Work request: Copy out the lines of the records below, and only those lines, from the one with "Problem. What does" through the one with "Solution. Pressure -14.4 GPa; moment 2.45 μB.", exactly as they appear.

***** Record set

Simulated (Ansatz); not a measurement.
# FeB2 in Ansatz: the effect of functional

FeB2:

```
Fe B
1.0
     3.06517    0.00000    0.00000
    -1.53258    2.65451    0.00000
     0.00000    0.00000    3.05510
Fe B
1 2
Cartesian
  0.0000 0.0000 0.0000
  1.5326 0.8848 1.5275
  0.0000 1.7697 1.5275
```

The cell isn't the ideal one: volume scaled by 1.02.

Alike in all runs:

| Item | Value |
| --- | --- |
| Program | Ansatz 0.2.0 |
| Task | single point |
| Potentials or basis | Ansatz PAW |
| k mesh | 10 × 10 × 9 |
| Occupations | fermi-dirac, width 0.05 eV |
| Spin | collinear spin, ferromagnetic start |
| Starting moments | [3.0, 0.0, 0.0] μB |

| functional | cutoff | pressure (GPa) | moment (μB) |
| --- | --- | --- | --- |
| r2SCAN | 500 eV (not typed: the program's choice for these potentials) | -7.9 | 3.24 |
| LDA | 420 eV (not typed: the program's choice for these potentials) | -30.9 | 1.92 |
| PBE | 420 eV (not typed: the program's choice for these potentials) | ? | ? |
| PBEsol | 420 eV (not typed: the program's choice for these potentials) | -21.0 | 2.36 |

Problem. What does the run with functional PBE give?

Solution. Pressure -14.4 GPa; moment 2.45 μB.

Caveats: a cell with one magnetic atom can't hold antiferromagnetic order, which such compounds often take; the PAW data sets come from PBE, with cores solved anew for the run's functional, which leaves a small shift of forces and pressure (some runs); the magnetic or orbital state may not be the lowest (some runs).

**********

Task solution:
Problem. What does the run with functional PBE give?

Solution. Pressure -14.4 GPa; moment 2.45 μB.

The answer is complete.